• Exercise
Set down, exactly as written, every line from the top of the records below to the line containing "POTCAR, in this", both ends included, and no others.

• Given entries
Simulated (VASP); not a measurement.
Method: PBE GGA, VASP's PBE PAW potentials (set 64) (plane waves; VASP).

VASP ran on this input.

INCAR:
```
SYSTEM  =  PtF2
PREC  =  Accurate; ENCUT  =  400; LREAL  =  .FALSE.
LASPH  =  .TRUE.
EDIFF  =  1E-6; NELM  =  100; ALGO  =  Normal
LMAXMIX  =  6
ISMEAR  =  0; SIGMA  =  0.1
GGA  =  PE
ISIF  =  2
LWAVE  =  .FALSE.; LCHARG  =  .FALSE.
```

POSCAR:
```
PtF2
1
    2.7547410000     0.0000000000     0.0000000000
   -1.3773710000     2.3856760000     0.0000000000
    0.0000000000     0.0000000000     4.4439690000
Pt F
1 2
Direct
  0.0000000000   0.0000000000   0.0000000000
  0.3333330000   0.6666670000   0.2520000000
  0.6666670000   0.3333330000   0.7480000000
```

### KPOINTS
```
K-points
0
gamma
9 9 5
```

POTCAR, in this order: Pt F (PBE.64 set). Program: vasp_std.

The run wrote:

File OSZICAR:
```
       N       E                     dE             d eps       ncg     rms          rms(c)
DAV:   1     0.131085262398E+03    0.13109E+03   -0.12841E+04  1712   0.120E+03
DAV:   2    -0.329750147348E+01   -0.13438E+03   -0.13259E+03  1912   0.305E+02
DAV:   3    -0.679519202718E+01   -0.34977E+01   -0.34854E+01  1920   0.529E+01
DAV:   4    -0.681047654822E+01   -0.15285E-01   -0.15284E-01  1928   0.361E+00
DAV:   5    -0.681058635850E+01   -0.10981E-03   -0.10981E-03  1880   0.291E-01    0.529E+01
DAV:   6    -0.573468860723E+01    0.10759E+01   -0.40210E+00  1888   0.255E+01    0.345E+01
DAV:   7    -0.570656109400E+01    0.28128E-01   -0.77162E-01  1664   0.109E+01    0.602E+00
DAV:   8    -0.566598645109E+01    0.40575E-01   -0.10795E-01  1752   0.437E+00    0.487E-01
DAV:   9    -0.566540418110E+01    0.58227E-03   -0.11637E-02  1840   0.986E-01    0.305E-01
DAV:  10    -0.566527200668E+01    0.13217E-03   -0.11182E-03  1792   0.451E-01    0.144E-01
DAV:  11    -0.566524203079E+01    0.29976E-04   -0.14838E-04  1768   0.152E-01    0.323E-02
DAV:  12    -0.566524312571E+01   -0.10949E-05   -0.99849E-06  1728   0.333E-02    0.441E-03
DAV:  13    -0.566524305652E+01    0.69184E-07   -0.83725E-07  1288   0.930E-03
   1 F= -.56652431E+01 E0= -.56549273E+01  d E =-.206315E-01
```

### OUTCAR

• Exercise response
Simulated (VASP); not a measurement.
Method: PBE GGA, VASP's PBE PAW potentials (set 64) (plane waves; VASP).

VASP ran on this input.

INCAR:
```
SYSTEM  =  PtF2
PREC  =  Accurate; ENCUT  =  400; LREAL  =  .FALSE.
LASPH  =  .TRUE.
EDIFF  =  1E-6; NELM  =  100; ALGO  =  Normal
LMAXMIX  =  6
ISMEAR  =  0; SIGMA  =  0.1
GGA  =  PE
ISIF  =  2
LWAVE  =  .FALSE.; LCHARG  =  .FALSE.
```

POSCAR:
```
PtF2
1
    2.7547410000     0.0000000000     0.0000000000
   -1.3773710000     2.3856760000     0.0000000000
    0.0000000000     0.0000000000     4.4439690000
Pt F
1 2
Direct
  0.0000000000   0.0000000000   0.0000000000
  0.3333330000   0.6666670000   0.2520000000
  0.6666670000   0.3333330000   0.7480000000
```

### KPOINTS
```
K-points
0
gamma
9 9 5
```

POTCAR, in this order: Pt F (PBE.64 set). Program: vasp_std.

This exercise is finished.